════════════════════

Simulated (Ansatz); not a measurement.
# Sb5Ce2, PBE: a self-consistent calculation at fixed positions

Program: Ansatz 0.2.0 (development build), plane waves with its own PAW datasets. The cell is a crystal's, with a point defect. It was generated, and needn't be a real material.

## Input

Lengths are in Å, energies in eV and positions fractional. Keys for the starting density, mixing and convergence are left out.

════════════════════

WORK TASK
Reproduce the listing in full. Keep it exactly as written.

WRITTEN SOLUTION
Simulated (Ansatz); not a measurement.
# Sb5Ce2, PBE: a self-consistent calculation at fixed positions

Program: Ansatz 0.2.0 (development build), plane waves with its own PAW datasets. The cell is a crystal's, with a point defect. It was generated, and needn't be a real material.

## Input

Lengths are in Å, energies in eV and positions fractional. Keys for the starting density, mixing and convergence are left out.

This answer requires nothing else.